++++
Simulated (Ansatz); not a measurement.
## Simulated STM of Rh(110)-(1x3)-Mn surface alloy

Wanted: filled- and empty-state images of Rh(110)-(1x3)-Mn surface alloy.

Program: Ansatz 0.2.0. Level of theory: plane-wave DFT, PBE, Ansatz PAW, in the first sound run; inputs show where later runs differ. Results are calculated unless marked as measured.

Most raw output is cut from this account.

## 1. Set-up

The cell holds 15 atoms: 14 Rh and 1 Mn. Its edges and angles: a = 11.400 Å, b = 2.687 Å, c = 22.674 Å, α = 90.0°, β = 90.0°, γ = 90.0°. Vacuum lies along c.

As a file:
++++

> _ACTION ITEM_: Repeat word for word the lines above that run from the line containing "Program: Ansatz 0.2.0." through the line containing "The cell holds", both ends included, and nothing else.

> _EXERCISE OUTPUT_:
Program: Ansatz 0.2.0. Level of theory: plane-wave DFT, PBE, Ansatz PAW, in the first sound run; inputs show where later runs differ. Results are calculated unless marked as measured.

Most raw output is cut from this account.

## 1. Set-up

The cell holds 15 atoms: 14 Rh and 1 Mn. Its edges and angles: a = 11.400 Å, b = 2.687 Å, c = 22.674 Å, α = 90.0°, β = 90.0°, γ = 90.0°. Vacuum lies along c.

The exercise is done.